§ Work task:
Produce word for word the lines of the data below running from the one that has "Stress tensor (GPa, compression" to the one that has "Wall time 8.8", inclusive, and no others.

——————————

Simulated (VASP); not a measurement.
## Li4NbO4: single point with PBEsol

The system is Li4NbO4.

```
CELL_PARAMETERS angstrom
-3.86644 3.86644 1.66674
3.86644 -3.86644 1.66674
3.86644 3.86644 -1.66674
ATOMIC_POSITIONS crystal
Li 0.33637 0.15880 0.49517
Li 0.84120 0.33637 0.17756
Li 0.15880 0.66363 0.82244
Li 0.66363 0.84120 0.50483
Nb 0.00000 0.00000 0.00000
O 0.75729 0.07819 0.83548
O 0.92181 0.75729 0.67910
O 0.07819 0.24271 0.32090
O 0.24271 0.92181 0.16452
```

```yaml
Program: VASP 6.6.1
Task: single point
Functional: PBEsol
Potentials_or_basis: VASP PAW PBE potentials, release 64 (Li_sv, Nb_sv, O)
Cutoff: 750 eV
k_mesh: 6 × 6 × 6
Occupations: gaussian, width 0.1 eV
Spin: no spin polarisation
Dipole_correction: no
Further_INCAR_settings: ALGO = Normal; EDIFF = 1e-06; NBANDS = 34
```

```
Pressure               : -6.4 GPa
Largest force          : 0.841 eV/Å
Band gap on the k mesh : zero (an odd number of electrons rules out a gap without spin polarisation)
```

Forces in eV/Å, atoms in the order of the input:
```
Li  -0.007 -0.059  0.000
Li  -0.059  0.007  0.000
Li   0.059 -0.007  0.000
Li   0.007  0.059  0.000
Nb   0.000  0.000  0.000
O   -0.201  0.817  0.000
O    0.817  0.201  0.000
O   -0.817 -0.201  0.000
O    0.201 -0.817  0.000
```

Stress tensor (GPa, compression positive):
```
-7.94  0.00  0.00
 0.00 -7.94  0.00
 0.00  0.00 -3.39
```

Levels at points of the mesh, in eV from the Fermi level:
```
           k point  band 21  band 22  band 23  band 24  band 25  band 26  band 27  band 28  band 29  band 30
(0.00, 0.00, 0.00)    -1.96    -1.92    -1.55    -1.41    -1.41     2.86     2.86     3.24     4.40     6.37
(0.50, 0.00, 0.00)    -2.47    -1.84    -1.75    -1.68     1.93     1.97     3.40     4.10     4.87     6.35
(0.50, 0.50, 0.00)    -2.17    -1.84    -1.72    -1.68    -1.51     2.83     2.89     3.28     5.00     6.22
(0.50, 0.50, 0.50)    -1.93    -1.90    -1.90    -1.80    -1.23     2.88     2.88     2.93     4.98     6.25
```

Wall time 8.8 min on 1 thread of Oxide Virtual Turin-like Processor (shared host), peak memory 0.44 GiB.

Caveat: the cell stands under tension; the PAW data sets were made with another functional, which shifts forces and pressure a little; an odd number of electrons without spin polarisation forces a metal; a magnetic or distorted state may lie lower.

——————————

§ Task output:
Stress tensor (GPa, compression positive):
```
-7.94  0.00  0.00
 0.00 -7.94  0.00
 0.00  0.00 -3.39
```

Levels at points of the mesh, in eV from the Fermi level:
```
           k point  band 21  band 22  band 23  band 24  band 25  band 26  band 27  band 28  band 29  band 30
(0.00, 0.00, 0.00)    -1.96    -1.92    -1.55    -1.41    -1.41     2.86     2.86     3.24     4.40     6.37
(0.50, 0.00, 0.00)    -2.47    -1.84    -1.75    -1.68     1.93     1.97     3.40     4.10     4.87     6.35
(0.50, 0.50, 0.00)    -2.17    -1.84    -1.72    -1.68    -1.51     2.83     2.89     3.28     5.00     6.22
(0.50, 0.50, 0.50)    -1.93    -1.90    -1.90    -1.80    -1.23     2.88     2.88     2.93     4.98     6.25
```

Wall time 8.8 min on 1 thread of Oxide Virtual Turin-like Processor (shared host), peak memory 0.44 GiB.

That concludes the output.